------------------------------------------------------------

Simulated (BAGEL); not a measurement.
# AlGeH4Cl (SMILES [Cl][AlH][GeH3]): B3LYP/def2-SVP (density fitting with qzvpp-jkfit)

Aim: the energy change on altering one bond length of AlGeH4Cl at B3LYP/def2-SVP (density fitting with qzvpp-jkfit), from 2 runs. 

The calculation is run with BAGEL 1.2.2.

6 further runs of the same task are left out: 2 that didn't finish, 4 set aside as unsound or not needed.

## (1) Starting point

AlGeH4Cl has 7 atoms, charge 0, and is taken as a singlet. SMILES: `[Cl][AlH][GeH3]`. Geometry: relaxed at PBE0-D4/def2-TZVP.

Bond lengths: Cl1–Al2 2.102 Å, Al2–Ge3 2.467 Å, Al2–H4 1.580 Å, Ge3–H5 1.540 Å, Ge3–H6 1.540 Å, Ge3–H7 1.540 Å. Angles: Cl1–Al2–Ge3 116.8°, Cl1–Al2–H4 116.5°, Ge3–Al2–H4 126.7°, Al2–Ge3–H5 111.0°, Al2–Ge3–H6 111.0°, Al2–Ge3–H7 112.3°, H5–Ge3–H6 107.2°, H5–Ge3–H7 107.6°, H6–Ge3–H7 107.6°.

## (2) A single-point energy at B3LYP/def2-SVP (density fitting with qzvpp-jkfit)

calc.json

------------------------------------------------------------

> _REQUIRED ACTION_: Repeat the whole of the data above exactly, keeping every word.

> _TASK ANSWER_:
Simulated (BAGEL); not a measurement.
# AlGeH4Cl (SMILES [Cl][AlH][GeH3]): B3LYP/def2-SVP (density fitting with qzvpp-jkfit)

Aim: the energy change on altering one bond length of AlGeH4Cl at B3LYP/def2-SVP (density fitting with qzvpp-jkfit), from 2 runs. 

The calculation is run with BAGEL 1.2.2.

6 further runs of the same task are left out: 2 that didn't finish, 4 set aside as unsound or not needed.

## (1) Starting point

AlGeH4Cl has 7 atoms, charge 0, and is taken as a singlet. SMILES: `[Cl][AlH][GeH3]`. Geometry: relaxed at PBE0-D4/def2-TZVP.

Bond lengths: Cl1–Al2 2.102 Å, Al2–Ge3 2.467 Å, Al2–H4 1.580 Å, Ge3–H5 1.540 Å, Ge3–H6 1.540 Å, Ge3–H7 1.540 Å. Angles: Cl1–Al2–Ge3 116.8°, Cl1–Al2–H4 116.5°, Ge3–Al2–H4 126.7°, Al2–Ge3–H5 111.0°, Al2–Ge3–H6 111.0°, Al2–Ge3–H7 112.3°, H5–Ge3–H6 107.2°, H5–Ge3–H7 107.6°, H6–Ge3–H7 107.6°.

## (2) A single-point energy at B3LYP/def2-SVP (density fitting with qzvpp-jkfit)

calc.json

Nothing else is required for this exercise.